§ **INFORMATION SUPPLIED**
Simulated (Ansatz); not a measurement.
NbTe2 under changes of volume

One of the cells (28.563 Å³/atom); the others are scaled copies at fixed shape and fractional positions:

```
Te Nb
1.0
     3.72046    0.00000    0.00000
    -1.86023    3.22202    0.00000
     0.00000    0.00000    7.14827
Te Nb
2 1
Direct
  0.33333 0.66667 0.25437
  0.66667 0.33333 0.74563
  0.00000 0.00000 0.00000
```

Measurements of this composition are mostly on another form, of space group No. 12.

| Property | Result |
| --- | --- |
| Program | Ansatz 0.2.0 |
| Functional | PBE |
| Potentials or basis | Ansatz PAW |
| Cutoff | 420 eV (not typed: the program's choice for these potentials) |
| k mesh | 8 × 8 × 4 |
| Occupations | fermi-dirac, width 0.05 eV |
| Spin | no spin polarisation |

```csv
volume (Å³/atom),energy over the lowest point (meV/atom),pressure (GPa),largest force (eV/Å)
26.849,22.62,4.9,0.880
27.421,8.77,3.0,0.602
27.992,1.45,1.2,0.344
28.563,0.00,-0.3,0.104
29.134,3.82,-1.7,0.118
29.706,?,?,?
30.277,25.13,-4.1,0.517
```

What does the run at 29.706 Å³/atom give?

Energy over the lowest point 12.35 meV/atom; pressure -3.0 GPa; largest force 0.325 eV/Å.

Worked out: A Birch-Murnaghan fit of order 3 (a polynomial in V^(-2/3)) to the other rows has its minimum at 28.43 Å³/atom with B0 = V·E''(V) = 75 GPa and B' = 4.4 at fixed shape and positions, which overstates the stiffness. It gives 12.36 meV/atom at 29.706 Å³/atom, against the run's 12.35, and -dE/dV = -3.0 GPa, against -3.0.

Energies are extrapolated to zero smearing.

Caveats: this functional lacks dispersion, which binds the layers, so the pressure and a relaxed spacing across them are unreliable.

§ **WORK ORDER**
Among the lines above, repeat exactly those from the line with "Worked out: A" to the line with "Energies are extrapolated to zero smearing.", counting both ends.

§ **EXERCISE RESULT**
Worked out: A Birch-Murnaghan fit of order 3 (a polynomial in V^(-2/3)) to the other rows has its minimum at 28.43 Å³/atom with B0 = V·E''(V) = 75 GPa and B' = 4.4 at fixed shape and positions, which overstates the stiffness. It gives 12.36 meV/atom at 29.706 Å³/atom, against the run's 12.35, and -dE/dV = -3.0 GPa, against -3.0.

Energies are extrapolated to zero smearing.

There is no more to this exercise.